# Material supplied:
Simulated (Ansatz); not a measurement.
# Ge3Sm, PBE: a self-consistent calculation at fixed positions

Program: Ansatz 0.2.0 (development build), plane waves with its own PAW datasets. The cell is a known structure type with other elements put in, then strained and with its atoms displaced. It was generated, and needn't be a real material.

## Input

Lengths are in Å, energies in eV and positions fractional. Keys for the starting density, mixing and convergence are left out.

# Work task:
Your task is to reproduce all the material exactly as it stands.

# Result:
Simulated (Ansatz); not a measurement.
# Ge3Sm, PBE: a self-consistent calculation at fixed positions

Program: Ansatz 0.2.0 (development build), plane waves with its own PAW datasets. The cell is a known structure type with other elements put in, then strained and with its atoms displaced. It was generated, and needn't be a real material.

## Input

Lengths are in Å, energies in eV and positions fractional. Keys for the starting density, mixing and convergence are left out.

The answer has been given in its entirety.